* **ACTION ITEM**
Once you have located the line containing "Aim: how closely" in the material below, return it exactly along with each line after it through the line containing "VASP 6.6.1 and Ansatz 0.2.0.".

———
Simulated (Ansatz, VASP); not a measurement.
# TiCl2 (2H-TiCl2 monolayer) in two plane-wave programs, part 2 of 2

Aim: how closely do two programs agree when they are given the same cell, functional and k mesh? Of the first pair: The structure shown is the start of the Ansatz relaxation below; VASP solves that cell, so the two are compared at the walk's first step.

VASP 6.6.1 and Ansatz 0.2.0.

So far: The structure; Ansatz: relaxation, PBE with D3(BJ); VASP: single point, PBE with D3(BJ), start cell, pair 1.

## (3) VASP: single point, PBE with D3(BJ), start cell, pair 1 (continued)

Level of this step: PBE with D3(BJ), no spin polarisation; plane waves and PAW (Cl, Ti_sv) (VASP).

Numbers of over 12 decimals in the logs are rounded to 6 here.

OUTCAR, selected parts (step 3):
———

* **EXERCISE RESULT**
Aim: how closely do two programs agree when they are given the same cell, functional and k mesh? Of the first pair: The structure shown is the start of the Ansatz relaxation below; VASP solves that cell, so the two are compared at the walk's first step.

VASP 6.6.1 and Ansatz 0.2.0.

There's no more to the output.